### Work order
Repeat the listing below word for word, leaving nothing out.

== Records provided ==

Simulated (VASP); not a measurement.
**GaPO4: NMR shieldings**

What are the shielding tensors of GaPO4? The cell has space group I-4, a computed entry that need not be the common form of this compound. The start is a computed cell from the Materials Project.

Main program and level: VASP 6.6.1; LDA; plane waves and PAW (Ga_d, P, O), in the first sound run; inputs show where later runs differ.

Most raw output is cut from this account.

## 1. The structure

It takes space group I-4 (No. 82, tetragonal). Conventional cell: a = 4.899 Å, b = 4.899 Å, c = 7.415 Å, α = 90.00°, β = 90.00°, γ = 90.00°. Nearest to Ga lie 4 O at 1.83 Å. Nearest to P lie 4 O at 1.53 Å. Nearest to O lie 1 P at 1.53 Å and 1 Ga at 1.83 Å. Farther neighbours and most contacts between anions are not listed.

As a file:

===

### Expected answer
Simulated (VASP); not a measurement.
**GaPO4: NMR shieldings**

What are the shielding tensors of GaPO4? The cell has space group I-4, a computed entry that need not be the common form of this compound. The start is a computed cell from the Materials Project.

Main program and level: VASP 6.6.1; LDA; plane waves and PAW (Ga_d, P, O), in the first sound run; inputs show where later runs differ.

Most raw output is cut from this account.

## 1. The structure

It takes space group I-4 (No. 82, tetragonal). Conventional cell: a = 4.899 Å, b = 4.899 Å, c = 7.415 Å, α = 90.00°, β = 90.00°, γ = 90.00°. Nearest to Ga lie 4 O at 1.83 Å. Nearest to P lie 4 O at 1.53 Å. Nearest to O lie 1 P at 1.53 Å and 1 Ga at 1.83 Å. Farther neighbours and most contacts between anions are not listed.

As a file:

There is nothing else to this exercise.